Reproduce exactly, from the data that follows, the line with "Q: The run is", the line with "Caveats: semilocal functionals", and every line that lies between them.

***** EXCERPTED RECORDS *****

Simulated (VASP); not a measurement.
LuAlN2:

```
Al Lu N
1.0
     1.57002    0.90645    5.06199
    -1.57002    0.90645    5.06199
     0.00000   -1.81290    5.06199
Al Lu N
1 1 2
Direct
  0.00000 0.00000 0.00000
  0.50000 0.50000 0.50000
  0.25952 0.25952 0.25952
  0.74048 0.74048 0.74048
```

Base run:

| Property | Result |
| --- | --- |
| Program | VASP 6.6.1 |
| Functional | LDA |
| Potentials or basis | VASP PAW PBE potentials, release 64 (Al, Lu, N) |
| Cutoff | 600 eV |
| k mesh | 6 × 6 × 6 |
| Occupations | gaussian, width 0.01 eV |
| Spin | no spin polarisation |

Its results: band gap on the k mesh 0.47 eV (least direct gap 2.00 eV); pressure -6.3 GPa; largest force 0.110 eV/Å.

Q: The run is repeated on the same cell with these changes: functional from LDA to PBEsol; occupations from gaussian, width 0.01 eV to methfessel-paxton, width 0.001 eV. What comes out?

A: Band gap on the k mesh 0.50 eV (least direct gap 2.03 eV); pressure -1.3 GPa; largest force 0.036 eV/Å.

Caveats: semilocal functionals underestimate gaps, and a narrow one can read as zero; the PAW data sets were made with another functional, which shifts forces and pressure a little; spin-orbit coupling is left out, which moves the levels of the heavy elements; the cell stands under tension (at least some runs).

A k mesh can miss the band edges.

*****

• **WRITTEN RESPONSE**
Q: The run is repeated on the same cell with these changes: functional from LDA to PBEsol; occupations from gaussian, width 0.01 eV to methfessel-paxton, width 0.001 eV. What comes out?

A: Band gap on the k mesh 0.50 eV (least direct gap 2.03 eV); pressure -1.3 GPa; largest force 0.036 eV/Å.

Caveats: semilocal functionals underestimate gaps, and a narrow one can read as zero; the PAW data sets were made with another functional, which shifts forces and pressure a little; spin-orbit coupling is left out, which moves the levels of the heavy elements; the cell stands under tension (at least some runs).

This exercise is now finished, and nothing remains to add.